• **Required action**:
Every line of the records below from the line with "Bond lengths: N1–O2" up to and including the line with "### Step 2." must be reproduced exactly, and no line outside that range.

• **Data excerpts**:
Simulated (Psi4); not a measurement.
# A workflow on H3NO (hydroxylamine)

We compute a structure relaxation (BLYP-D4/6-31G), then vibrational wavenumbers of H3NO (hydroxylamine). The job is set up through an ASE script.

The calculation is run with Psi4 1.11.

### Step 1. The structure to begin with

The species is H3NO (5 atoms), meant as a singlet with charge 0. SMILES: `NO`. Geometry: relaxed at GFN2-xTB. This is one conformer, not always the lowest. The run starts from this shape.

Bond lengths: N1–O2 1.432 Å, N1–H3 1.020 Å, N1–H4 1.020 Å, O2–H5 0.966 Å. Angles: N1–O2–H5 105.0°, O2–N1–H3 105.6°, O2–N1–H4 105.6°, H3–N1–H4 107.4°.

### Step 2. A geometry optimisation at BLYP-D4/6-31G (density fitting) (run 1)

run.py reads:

• **Task answer**:
Bond lengths: N1–O2 1.432 Å, N1–H3 1.020 Å, N1–H4 1.020 Å, O2–H5 0.966 Å. Angles: N1–O2–H5 105.0°, O2–N1–H3 105.6°, O2–N1–H4 105.6°, H3–N1–H4 107.4°.

### Step 2. A geometry optimisation at BLYP-D4/6-31G (density fitting) (run 1)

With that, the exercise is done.